◆ ASSIGNED TASK ◆
Retype the listing that follows, leaving nothing out.

------
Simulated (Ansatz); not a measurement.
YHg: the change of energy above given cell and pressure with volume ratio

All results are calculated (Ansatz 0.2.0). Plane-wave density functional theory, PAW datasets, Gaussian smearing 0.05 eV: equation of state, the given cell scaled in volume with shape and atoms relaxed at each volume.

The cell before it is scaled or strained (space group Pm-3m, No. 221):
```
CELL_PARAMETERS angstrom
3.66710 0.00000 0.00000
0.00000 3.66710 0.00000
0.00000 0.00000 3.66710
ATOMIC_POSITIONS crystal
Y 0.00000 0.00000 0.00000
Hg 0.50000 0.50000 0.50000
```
------

◆ TASK OUTPUT ◆
Simulated (Ansatz); not a measurement.
YHg: the change of energy above given cell and pressure with volume ratio

All results are calculated (Ansatz 0.2.0). Plane-wave density functional theory, PAW datasets, Gaussian smearing 0.05 eV: equation of state, the given cell scaled in volume with shape and atoms relaxed at each volume.

The cell before it is scaled or strained (space group Pm-3m, No. 221):
```
CELL_PARAMETERS angstrom
3.66710 0.00000 0.00000
0.00000 3.66710 0.00000
0.00000 0.00000 3.66710
ATOMIC_POSITIONS crystal
Y 0.00000 0.00000 0.00000
Hg 0.50000 0.50000 0.50000
```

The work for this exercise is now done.